-- Data to examine --
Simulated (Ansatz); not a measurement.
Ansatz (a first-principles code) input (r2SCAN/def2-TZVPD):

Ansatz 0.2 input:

-- Work request --
Word for word, reproduce every record shown above.

-- Answer area --
Simulated (Ansatz); not a measurement.
Ansatz (a first-principles code) input (r2SCAN/def2-TZVPD):

Ansatz 0.2 input:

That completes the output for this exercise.